START RECORD SET

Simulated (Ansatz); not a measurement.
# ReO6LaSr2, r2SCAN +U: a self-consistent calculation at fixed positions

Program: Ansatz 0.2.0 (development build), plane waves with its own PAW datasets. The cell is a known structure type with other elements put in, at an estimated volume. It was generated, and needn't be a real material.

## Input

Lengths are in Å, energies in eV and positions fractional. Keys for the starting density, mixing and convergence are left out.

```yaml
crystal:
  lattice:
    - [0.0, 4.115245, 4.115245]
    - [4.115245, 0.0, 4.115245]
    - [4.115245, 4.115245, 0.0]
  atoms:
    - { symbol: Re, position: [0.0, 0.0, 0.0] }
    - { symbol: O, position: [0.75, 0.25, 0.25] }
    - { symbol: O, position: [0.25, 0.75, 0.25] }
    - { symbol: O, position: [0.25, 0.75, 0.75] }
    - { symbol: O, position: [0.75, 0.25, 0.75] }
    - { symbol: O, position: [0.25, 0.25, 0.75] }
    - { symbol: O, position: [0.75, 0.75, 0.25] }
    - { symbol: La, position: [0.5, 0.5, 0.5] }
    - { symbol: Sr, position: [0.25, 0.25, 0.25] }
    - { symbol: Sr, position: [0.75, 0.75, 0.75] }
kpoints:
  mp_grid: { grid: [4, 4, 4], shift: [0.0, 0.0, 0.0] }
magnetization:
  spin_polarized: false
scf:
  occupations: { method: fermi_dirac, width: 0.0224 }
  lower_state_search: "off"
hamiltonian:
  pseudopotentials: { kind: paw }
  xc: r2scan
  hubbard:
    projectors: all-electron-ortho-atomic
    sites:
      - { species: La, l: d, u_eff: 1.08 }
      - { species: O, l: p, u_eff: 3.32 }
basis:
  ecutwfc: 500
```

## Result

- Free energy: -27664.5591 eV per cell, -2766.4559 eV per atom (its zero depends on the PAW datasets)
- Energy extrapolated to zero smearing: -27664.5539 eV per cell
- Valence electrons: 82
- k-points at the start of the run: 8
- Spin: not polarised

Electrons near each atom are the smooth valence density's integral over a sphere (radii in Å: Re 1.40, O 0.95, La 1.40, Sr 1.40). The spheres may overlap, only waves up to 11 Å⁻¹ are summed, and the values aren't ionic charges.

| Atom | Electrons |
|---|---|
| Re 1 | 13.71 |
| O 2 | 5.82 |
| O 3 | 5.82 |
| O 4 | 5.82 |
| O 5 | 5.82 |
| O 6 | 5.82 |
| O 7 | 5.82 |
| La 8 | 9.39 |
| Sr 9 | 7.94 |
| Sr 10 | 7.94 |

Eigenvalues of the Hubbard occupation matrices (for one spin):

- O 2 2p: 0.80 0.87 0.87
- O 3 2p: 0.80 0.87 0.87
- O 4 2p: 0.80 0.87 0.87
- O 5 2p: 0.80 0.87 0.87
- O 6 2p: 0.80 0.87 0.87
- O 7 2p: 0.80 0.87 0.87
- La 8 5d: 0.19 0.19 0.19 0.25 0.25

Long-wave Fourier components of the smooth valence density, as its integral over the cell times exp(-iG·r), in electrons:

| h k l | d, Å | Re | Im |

END RECORD SET

ACTIVITY
Copy out, word for word, the part of the entries above that begins at the line with "- Valence electrons: 82" and ends at the line with "Eigenvalues of the", including both.

EXERCISE OUTPUT
- Valence electrons: 82
- k-points at the start of the run: 8
- Spin: not polarised

Electrons near each atom are the smooth valence density's integral over a sphere (radii in Å: Re 1.40, O 0.95, La 1.40, Sr 1.40). The spheres may overlap, only waves up to 11 Å⁻¹ are summed, and the values aren't ionic charges.

| Atom | Electrons |
|---|---|
| Re 1 | 13.71 |
| O 2 | 5.82 |
| O 3 | 5.82 |
| O 4 | 5.82 |
| O 5 | 5.82 |
| O 6 | 5.82 |
| O 7 | 5.82 |
| La 8 | 9.39 |
| Sr 9 | 7.94 |
| Sr 10 | 7.94 |

Eigenvalues of the Hubbard occupation matrices (for one spin):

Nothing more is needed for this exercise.